(Beginning of Record set)

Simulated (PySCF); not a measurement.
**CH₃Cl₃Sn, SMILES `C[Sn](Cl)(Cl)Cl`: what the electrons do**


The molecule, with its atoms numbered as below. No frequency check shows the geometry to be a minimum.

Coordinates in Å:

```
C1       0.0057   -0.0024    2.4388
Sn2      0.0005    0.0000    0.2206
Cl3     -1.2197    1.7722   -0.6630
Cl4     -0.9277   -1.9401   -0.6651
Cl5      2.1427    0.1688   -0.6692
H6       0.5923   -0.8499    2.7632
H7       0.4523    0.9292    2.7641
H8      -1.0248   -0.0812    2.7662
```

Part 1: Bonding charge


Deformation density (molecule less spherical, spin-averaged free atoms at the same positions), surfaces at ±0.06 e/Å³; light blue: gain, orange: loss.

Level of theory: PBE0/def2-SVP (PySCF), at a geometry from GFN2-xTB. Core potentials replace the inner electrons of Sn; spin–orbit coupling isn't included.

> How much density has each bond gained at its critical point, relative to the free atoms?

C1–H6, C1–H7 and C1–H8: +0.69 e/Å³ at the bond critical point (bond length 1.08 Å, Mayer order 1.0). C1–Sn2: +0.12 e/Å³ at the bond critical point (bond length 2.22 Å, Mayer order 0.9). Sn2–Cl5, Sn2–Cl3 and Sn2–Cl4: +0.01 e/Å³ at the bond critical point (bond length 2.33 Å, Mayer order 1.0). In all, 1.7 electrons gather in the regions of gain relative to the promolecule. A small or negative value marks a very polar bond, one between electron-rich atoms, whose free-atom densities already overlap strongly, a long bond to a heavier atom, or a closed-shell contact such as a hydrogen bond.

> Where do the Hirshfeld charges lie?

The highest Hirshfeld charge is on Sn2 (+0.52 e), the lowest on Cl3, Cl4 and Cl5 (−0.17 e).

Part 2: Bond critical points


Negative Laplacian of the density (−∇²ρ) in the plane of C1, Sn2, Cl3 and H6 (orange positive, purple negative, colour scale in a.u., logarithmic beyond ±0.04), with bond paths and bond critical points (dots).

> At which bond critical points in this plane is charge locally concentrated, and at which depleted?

(End of Record set)

### Brief
Your task is to quote the lines above, beginning with the first and ending with the one that holds "Negative Laplacian of".

### Exercise output
Simulated (PySCF); not a measurement.
**CH₃Cl₃Sn, SMILES `C[Sn](Cl)(Cl)Cl`: what the electrons do**


The molecule, with its atoms numbered as below. No frequency check shows the geometry to be a minimum.

Coordinates in Å:

```
C1       0.0057   -0.0024    2.4388
Sn2      0.0005    0.0000    0.2206
Cl3     -1.2197    1.7722   -0.6630
Cl4     -0.9277   -1.9401   -0.6651
Cl5      2.1427    0.1688   -0.6692
H6       0.5923   -0.8499    2.7632
H7       0.4523    0.9292    2.7641
H8      -1.0248   -0.0812    2.7662
```

Part 1: Bonding charge


Deformation density (molecule less spherical, spin-averaged free atoms at the same positions), surfaces at ±0.06 e/Å³; light blue: gain, orange: loss.

Level of theory: PBE0/def2-SVP (PySCF), at a geometry from GFN2-xTB. Core potentials replace the inner electrons of Sn; spin–orbit coupling isn't included.

> How much density has each bond gained at its critical point, relative to the free atoms?

C1–H6, C1–H7 and C1–H8: +0.69 e/Å³ at the bond critical point (bond length 1.08 Å, Mayer order 1.0). C1–Sn2: +0.12 e/Å³ at the bond critical point (bond length 2.22 Å, Mayer order 0.9). Sn2–Cl5, Sn2–Cl3 and Sn2–Cl4: +0.01 e/Å³ at the bond critical point (bond length 2.33 Å, Mayer order 1.0). In all, 1.7 electrons gather in the regions of gain relative to the promolecule. A small or negative value marks a very polar bond, one between electron-rich atoms, whose free-atom densities already overlap strongly, a long bond to a heavier atom, or a closed-shell contact such as a hydrogen bond.

> Where do the Hirshfeld charges lie?

The highest Hirshfeld charge is on Sn2 (+0.52 e), the lowest on Cl3, Cl4 and Cl5 (−0.17 e).

Part 2: Bond critical points


Negative Laplacian of the density (−∇²ρ) in the plane of C1, Sn2, Cl3 and H6 (orange positive, purple negative, colour scale in a.u., logarithmic beyond ±0.04), with bond paths and bond critical points (dots).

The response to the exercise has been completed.